## BRIEF
Return exactly the lines of the records below, starting at the line that contains "Q: Identify the" and ending at the line that contains "A: M₄,₅ X-ray", with both of those lines kept.

[[ THE DATA, beginning ]]
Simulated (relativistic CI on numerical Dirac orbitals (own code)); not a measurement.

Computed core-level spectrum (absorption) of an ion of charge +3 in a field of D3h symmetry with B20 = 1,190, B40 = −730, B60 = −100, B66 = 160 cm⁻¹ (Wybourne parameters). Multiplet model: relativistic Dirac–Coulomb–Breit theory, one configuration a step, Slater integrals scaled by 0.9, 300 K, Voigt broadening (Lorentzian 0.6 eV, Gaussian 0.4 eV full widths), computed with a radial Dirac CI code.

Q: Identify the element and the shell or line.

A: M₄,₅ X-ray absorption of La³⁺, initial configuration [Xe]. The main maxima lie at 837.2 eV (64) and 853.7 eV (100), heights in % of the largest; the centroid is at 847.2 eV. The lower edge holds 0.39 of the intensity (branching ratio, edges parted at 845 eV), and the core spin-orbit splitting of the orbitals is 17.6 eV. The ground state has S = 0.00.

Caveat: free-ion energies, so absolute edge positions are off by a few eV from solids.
[[ THE DATA, end ]]

## ANSWER AREA
Q: Identify the element and the shell or line.

A: M₄,₅ X-ray absorption of La³⁺, initial configuration [Xe]. The main maxima lie at 837.2 eV (64) and 853.7 eV (100), heights in % of the largest; the centroid is at 847.2 eV. The lower edge holds 0.39 of the intensity (branching ratio, edges parted at 845 eV), and the core spin-orbit splitting of the orbitals is 17.6 eV. The ground state has S = 0.00.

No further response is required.